******

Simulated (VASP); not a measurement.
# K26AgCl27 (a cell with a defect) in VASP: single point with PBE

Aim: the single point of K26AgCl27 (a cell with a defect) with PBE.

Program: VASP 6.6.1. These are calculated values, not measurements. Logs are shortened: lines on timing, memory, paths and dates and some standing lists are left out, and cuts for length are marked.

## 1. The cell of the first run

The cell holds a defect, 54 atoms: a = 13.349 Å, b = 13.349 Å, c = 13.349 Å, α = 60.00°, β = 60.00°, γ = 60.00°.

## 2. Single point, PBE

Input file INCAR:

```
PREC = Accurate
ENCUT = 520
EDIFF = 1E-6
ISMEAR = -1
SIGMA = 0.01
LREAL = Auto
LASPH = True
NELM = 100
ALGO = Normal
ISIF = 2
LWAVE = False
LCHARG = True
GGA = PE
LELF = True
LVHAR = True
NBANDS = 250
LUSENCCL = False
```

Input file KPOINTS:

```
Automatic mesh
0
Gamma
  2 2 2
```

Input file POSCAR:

******

■ WORK ITEM ■
Reproduce the records above with every character intact.

■ WRITTEN RESPONSE ■
Simulated (VASP); not a measurement.
# K26AgCl27 (a cell with a defect) in VASP: single point with PBE

Aim: the single point of K26AgCl27 (a cell with a defect) with PBE.

Program: VASP 6.6.1. These are calculated values, not measurements. Logs are shortened: lines on timing, memory, paths and dates and some standing lists are left out, and cuts for length are marked.

## 1. The cell of the first run

The cell holds a defect, 54 atoms: a = 13.349 Å, b = 13.349 Å, c = 13.349 Å, α = 60.00°, β = 60.00°, γ = 60.00°.

## 2. Single point, PBE

Input file INCAR:

```
PREC = Accurate
ENCUT = 520
EDIFF = 1E-6
ISMEAR = -1
SIGMA = 0.01
LREAL = Auto
LASPH = True
NELM = 100
ALGO = Normal
ISIF = 2
LWAVE = False
LCHARG = True
GGA = PE
LELF = True
LVHAR = True
NBANDS = 250
LUSENCCL = False
```

Input file KPOINTS:

```
Automatic mesh
0
Gamma
  2 2 2
```

Input file POSCAR:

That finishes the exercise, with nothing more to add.